[Dataset entries — start]

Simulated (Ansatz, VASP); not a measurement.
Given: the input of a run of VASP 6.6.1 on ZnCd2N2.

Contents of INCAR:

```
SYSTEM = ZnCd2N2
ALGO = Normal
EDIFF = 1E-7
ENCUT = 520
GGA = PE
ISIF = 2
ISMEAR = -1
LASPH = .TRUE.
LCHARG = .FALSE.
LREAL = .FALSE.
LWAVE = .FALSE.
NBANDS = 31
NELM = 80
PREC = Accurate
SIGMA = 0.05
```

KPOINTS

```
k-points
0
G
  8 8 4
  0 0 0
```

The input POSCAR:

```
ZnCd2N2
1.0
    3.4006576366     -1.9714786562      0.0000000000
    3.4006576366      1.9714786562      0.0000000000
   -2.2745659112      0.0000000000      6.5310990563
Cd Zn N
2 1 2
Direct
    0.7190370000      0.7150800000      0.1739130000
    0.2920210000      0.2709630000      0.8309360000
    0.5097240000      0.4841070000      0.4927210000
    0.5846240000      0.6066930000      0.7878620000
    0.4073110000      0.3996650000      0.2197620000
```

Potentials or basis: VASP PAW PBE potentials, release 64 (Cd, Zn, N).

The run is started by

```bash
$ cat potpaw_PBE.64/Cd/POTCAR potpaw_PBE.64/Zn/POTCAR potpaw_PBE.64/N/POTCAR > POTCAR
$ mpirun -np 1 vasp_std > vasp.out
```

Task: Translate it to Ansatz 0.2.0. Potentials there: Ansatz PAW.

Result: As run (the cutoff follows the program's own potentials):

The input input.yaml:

[Dataset entries — finish]

Activity:
With the first line of the records as the start and the line holding "Result: As run" as the end, please copy exactly those lines and no others.

Exercise answer:
Simulated (Ansatz, VASP); not a measurement.
Given: the input of a run of VASP 6.6.1 on ZnCd2N2.

Contents of INCAR:

```
SYSTEM = ZnCd2N2
ALGO = Normal
EDIFF = 1E-7
ENCUT = 520
GGA = PE
ISIF = 2
ISMEAR = -1
LASPH = .TRUE.
LCHARG = .FALSE.
LREAL = .FALSE.
LWAVE = .FALSE.
NBANDS = 31
NELM = 80
PREC = Accurate
SIGMA = 0.05
```

KPOINTS

```
k-points
0
G
  8 8 4
  0 0 0
```

The input POSCAR:

```
ZnCd2N2
1.0
    3.4006576366     -1.9714786562      0.0000000000
    3.4006576366      1.9714786562      0.0000000000
   -2.2745659112      0.0000000000      6.5310990563
Cd Zn N
2 1 2
Direct
    0.7190370000      0.7150800000      0.1739130000
    0.2920210000      0.2709630000      0.8309360000
    0.5097240000      0.4841070000      0.4927210000
    0.5846240000      0.6066930000      0.7878620000
    0.4073110000      0.3996650000      0.2197620000
```

Potentials or basis: VASP PAW PBE potentials, release 64 (Cd, Zn, N).

The run is started by

```bash
$ cat potpaw_PBE.64/Cd/POTCAR potpaw_PBE.64/Zn/POTCAR potpaw_PBE.64/N/POTCAR > POTCAR
$ mpirun -np 1 vasp_std > vasp.out
```

Task: Translate it to Ansatz 0.2.0. Potentials there: Ansatz PAW.

Result: As run (the cutoff follows the program's own potentials):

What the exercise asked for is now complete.